**Provided information**
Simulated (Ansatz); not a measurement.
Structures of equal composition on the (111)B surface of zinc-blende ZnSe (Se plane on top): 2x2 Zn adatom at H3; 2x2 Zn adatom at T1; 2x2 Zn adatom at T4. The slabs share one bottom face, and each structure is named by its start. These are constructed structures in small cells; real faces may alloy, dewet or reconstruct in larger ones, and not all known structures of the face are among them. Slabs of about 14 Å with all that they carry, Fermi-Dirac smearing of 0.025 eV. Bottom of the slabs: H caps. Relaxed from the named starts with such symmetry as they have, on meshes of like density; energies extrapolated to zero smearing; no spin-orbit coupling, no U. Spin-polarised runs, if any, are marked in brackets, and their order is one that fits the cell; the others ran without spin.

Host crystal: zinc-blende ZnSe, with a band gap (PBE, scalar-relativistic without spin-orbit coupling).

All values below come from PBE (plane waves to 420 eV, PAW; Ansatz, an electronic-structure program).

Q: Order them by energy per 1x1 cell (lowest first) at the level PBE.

**Activity**
The records above should be repeated word for word.

**Result**
Simulated (Ansatz); not a measurement.
Structures of equal composition on the (111)B surface of zinc-blende ZnSe (Se plane on top): 2x2 Zn adatom at H3; 2x2 Zn adatom at T1; 2x2 Zn adatom at T4. The slabs share one bottom face, and each structure is named by its start. These are constructed structures in small cells; real faces may alloy, dewet or reconstruct in larger ones, and not all known structures of the face are among them. Slabs of about 14 Å with all that they carry, Fermi-Dirac smearing of 0.025 eV. Bottom of the slabs: H caps. Relaxed from the named starts with such symmetry as they have, on meshes of like density; energies extrapolated to zero smearing; no spin-orbit coupling, no U. Spin-polarised runs, if any, are marked in brackets, and their order is one that fits the cell; the others ran without spin.

Host crystal: zinc-blende ZnSe, with a band gap (PBE, scalar-relativistic without spin-orbit coupling).

All values below come from PBE (plane waves to 420 eV, PAW; Ansatz, an electronic-structure program).

Q: Order them by energy per 1x1 cell (lowest first) at the level PBE.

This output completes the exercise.